Go to the line below containing "- Valence electrons: 57" and print exactly from there through the line containing "- Spin: not polarised", both included. Print nothing else.

RECORD EXTRACTS START
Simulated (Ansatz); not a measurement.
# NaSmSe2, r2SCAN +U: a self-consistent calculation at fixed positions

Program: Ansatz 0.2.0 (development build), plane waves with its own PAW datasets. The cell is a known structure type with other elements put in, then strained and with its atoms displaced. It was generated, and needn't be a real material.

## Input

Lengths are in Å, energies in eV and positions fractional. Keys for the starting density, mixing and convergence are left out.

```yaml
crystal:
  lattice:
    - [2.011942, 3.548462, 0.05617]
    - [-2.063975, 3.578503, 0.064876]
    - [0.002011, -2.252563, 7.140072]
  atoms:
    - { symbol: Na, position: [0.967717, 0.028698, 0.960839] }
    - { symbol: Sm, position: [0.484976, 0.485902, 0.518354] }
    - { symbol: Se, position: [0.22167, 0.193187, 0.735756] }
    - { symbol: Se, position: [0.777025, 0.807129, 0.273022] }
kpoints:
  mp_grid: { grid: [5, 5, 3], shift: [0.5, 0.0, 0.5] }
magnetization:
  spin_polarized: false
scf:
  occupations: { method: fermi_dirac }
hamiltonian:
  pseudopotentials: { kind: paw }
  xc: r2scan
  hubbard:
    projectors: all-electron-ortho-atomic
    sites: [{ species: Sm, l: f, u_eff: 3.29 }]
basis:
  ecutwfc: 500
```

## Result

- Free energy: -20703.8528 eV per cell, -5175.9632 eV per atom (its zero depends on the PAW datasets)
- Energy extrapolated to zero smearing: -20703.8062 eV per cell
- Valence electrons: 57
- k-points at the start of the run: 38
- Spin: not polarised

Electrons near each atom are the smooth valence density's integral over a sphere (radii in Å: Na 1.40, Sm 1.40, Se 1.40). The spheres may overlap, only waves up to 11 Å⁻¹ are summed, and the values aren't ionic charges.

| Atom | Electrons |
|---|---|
RECORD EXTRACTS END

■ TASK RESULT ■
- Valence electrons: 57
- k-points at the start of the run: 38
- Spin: not polarised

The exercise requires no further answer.